* Task item *
In your answer, print each of the records below exactly.

>>>

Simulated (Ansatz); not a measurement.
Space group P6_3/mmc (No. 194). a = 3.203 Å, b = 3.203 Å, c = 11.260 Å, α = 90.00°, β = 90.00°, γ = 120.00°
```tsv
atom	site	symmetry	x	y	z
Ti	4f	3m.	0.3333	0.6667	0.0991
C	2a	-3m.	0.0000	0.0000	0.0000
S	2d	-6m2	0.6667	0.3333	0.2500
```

<<<

* Response box *
Simulated (Ansatz); not a measurement.
Space group P6_3/mmc (No. 194). a = 3.203 Å, b = 3.203 Å, c = 11.260 Å, α = 90.00°, β = 90.00°, γ = 120.00°
```tsv
atom	site	symmetry	x	y	z
Ti	4f	3m.	0.3333	0.6667	0.0991
C	2a	-3m.	0.0000	0.0000	0.0000
S	2d	-6m2	0.6667	0.3333	0.2500
```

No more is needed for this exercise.